Start of PROVIDED DATA

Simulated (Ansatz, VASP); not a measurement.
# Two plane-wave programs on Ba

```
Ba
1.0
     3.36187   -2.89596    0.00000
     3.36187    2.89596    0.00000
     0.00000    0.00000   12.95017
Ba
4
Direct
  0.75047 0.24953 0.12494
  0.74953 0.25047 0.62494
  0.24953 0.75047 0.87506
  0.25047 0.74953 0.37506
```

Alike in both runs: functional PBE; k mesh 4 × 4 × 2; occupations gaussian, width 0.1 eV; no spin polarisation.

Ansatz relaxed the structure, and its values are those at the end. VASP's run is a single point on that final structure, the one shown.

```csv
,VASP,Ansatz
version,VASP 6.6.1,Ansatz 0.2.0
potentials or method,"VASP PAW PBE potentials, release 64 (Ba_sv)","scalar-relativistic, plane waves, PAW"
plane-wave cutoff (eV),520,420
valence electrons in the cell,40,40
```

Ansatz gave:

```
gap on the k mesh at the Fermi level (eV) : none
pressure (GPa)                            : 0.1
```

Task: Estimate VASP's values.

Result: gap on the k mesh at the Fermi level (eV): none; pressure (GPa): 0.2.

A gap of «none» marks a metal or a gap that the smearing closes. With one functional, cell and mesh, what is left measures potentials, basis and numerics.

End of PROVIDED DATA

EXERCISE >> Could you retype exactly the lines from the first one of the records through the line containing "Result: gap on", both included, and nothing more?

WRITTEN ANSWER >>
Simulated (Ansatz, VASP); not a measurement.
# Two plane-wave programs on Ba

```
Ba
1.0
     3.36187   -2.89596    0.00000
     3.36187    2.89596    0.00000
     0.00000    0.00000   12.95017
Ba
4
Direct
  0.75047 0.24953 0.12494
  0.74953 0.25047 0.62494
  0.24953 0.75047 0.87506
  0.25047 0.74953 0.37506
```

Alike in both runs: functional PBE; k mesh 4 × 4 × 2; occupations gaussian, width 0.1 eV; no spin polarisation.

Ansatz relaxed the structure, and its values are those at the end. VASP's run is a single point on that final structure, the one shown.

```csv
,VASP,Ansatz
version,VASP 6.6.1,Ansatz 0.2.0
potentials or method,"VASP PAW PBE potentials, release 64 (Ba_sv)","scalar-relativistic, plane waves, PAW"
plane-wave cutoff (eV),520,420
valence electrons in the cell,40,40
```

Ansatz gave:

```
gap on the k mesh at the Fermi level (eV) : none
pressure (GPa)                            : 0.1
```

Task: Estimate VASP's values.

Result: gap on the k mesh at the Fermi level (eV): none; pressure (GPa): 0.2.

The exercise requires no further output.